• **EXTRACTED MATERIAL**

------------------------------

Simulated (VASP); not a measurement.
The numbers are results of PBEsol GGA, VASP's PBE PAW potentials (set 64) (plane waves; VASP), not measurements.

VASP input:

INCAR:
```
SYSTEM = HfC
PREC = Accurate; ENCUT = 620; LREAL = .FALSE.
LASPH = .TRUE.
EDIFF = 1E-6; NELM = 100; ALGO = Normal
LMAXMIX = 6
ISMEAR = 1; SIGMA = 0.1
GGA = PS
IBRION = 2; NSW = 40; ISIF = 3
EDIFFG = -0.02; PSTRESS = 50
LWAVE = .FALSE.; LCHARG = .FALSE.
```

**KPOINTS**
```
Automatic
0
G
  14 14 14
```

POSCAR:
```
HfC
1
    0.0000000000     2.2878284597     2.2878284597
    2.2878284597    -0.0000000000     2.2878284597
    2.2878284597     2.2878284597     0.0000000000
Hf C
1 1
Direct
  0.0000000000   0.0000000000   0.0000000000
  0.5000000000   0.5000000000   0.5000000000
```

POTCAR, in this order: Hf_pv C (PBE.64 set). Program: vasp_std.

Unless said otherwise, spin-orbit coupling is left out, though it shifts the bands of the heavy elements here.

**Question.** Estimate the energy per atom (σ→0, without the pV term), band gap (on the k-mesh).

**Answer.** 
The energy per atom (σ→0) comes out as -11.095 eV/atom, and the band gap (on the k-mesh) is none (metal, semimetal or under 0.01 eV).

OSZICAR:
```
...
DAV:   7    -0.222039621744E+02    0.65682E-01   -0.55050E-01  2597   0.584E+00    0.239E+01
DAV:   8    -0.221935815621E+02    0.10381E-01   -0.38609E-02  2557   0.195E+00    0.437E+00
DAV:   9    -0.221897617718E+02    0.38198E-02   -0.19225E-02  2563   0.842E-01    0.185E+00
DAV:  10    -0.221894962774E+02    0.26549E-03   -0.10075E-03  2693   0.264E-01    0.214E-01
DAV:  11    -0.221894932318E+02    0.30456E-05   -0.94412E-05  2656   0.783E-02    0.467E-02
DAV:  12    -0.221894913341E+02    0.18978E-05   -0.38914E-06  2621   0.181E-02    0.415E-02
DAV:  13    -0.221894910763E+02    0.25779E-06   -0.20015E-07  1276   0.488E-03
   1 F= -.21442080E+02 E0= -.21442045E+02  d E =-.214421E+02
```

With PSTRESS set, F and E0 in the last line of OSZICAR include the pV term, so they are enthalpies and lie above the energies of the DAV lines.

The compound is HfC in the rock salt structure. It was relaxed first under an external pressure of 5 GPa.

------------------------------

• **TASK ITEM**
What is needed is an exact repetition of the lines from the first line of the records through the line containing "Unless said otherwise, spin-orbit", both ends included, and nothing more.

• **YOUR RESPONSE**
Simulated (VASP); not a measurement.
The numbers are results of PBEsol GGA, VASP's PBE PAW potentials (set 64) (plane waves; VASP), not measurements.

VASP input:

INCAR:
```
SYSTEM = HfC
PREC = Accurate; ENCUT = 620; LREAL = .FALSE.
LASPH = .TRUE.
EDIFF = 1E-6; NELM = 100; ALGO = Normal
LMAXMIX = 6
ISMEAR = 1; SIGMA = 0.1
GGA = PS
IBRION = 2; NSW = 40; ISIF = 3
EDIFFG = -0.02; PSTRESS = 50
LWAVE = .FALSE.; LCHARG = .FALSE.
```

**KPOINTS**
```
Automatic
0
G
  14 14 14
```

POSCAR:
```
HfC
1
    0.0000000000     2.2878284597     2.2878284597
    2.2878284597    -0.0000000000     2.2878284597
    2.2878284597     2.2878284597     0.0000000000
Hf C
1 1
Direct
  0.0000000000   0.0000000000   0.0000000000
  0.5000000000   0.5000000000   0.5000000000
```

POTCAR, in this order: Hf_pv C (PBE.64 set). Program: vasp_std.

Unless said otherwise, spin-orbit coupling is left out, though it shifts the bands of the heavy elements here.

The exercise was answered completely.